### MATERIAL SUPPLIED

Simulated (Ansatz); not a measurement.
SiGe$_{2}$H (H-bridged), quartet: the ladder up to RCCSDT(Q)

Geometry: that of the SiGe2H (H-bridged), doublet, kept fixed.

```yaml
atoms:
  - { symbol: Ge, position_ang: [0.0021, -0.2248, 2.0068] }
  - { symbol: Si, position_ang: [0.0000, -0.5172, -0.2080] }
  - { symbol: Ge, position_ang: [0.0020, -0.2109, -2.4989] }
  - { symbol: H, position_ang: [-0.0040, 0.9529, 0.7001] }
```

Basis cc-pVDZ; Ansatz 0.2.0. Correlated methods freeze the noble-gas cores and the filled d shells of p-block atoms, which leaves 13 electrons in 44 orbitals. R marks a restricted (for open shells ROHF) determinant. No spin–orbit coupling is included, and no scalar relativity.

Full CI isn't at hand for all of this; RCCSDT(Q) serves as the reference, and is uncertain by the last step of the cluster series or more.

######

WORK ITEM: Only the lines above from the one with "up to RCCSDT(Q)" up to and including the one with "Basis cc-pVDZ; Ansatz" should be repeated, exactly as written.

TASK RESULT:
SiGe$_{2}$H (H-bridged), quartet: the ladder up to RCCSDT(Q)

Geometry: that of the SiGe2H (H-bridged), doublet, kept fixed.

```yaml
atoms:
  - { symbol: Ge, position_ang: [0.0021, -0.2248, 2.0068] }
  - { symbol: Si, position_ang: [0.0000, -0.5172, -0.2080] }
  - { symbol: Ge, position_ang: [0.0020, -0.2109, -2.4989] }
  - { symbol: H, position_ang: [-0.0040, 0.9529, 0.7001] }
```

Basis cc-pVDZ; Ansatz 0.2.0. Correlated methods freeze the noble-gas cores and the filled d shells of p-block atoms, which leaves 13 electrons in 44 orbitals. R marks a restricted (for open shells ROHF) determinant. No spin–orbit coupling is included, and no scalar relativity.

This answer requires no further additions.